◆ Material provided ◆
────────────────────

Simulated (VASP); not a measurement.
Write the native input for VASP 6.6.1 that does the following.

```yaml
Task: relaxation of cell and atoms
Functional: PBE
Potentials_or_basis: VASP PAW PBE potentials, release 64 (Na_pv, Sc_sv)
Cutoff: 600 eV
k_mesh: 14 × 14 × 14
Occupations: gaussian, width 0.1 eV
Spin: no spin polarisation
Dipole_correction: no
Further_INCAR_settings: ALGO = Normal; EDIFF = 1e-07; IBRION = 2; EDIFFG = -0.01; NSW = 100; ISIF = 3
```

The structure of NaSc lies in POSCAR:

────────────────────

◆ Activity ◆
Word for word, transcribe the data shown above.

◆ Expected answer ◆
Simulated (VASP); not a measurement.
Write the native input for VASP 6.6.1 that does the following.

```yaml
Task: relaxation of cell and atoms
Functional: PBE
Potentials_or_basis: VASP PAW PBE potentials, release 64 (Na_pv, Sc_sv)
Cutoff: 600 eV
k_mesh: 14 × 14 × 14
Occupations: gaussian, width 0.1 eV
Spin: no spin polarisation
Dipole_correction: no
Further_INCAR_settings: ALGO = Normal; EDIFF = 1e-07; IBRION = 2; EDIFFG = -0.01; NSW = 100; ISIF = 3
```

The structure of NaSc lies in POSCAR:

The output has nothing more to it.